Raw data:
○ ○ ○

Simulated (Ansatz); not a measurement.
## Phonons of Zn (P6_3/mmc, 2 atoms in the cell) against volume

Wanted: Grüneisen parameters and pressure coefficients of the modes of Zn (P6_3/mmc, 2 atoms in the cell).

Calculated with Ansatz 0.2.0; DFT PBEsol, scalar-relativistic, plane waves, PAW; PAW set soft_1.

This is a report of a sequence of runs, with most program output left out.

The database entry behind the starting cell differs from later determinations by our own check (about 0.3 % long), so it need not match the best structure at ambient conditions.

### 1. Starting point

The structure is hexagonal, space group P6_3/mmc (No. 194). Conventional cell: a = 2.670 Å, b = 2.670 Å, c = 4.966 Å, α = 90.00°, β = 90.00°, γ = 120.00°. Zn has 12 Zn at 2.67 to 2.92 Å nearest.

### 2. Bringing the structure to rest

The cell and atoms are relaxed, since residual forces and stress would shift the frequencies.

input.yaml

○ ○ ○

Requirement:
Repeat the full set of records above character for character.

Exercise output:
Simulated (Ansatz); not a measurement.
## Phonons of Zn (P6_3/mmc, 2 atoms in the cell) against volume

Wanted: Grüneisen parameters and pressure coefficients of the modes of Zn (P6_3/mmc, 2 atoms in the cell).

Calculated with Ansatz 0.2.0; DFT PBEsol, scalar-relativistic, plane waves, PAW; PAW set soft_1.

This is a report of a sequence of runs, with most program output left out.

The database entry behind the starting cell differs from later determinations by our own check (about 0.3 % long), so it need not match the best structure at ambient conditions.

### 1. Starting point

The structure is hexagonal, space group P6_3/mmc (No. 194). Conventional cell: a = 2.670 Å, b = 2.670 Å, c = 4.966 Å, α = 90.00°, β = 90.00°, γ = 120.00°. Zn has 12 Zn at 2.67 to 2.92 Å nearest.

### 2. Bringing the structure to rest

The cell and atoms are relaxed, since residual forces and stress would shift the frequencies.

input.yaml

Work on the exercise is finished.